Return the lines below exactly, from the first one through the line that has "# AuMg, r2SCAN: a". Leave out everything after it.

START Data supplied

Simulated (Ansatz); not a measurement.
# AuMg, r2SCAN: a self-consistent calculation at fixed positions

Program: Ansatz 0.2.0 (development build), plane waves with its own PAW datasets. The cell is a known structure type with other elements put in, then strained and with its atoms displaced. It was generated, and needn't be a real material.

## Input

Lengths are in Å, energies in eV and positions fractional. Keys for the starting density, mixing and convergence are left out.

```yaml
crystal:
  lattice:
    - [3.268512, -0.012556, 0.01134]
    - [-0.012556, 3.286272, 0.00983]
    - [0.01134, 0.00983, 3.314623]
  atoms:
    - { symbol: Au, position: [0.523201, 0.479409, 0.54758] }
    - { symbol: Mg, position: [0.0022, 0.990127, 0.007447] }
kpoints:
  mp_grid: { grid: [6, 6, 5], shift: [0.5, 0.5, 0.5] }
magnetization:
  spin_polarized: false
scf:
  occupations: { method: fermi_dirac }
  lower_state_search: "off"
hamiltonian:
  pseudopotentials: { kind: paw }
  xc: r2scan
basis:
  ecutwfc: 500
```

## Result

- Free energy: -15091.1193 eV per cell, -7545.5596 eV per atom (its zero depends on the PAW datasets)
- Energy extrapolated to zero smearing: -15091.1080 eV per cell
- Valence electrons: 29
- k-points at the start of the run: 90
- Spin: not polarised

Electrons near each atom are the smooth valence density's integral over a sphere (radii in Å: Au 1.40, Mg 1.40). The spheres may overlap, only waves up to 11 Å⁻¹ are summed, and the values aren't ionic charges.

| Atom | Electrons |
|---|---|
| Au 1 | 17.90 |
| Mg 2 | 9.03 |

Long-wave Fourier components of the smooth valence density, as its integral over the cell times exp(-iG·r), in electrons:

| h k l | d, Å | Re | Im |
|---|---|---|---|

END Data supplied

Response area
Simulated (Ansatz); not a measurement.
# AuMg, r2SCAN: a self-consistent calculation at fixed positions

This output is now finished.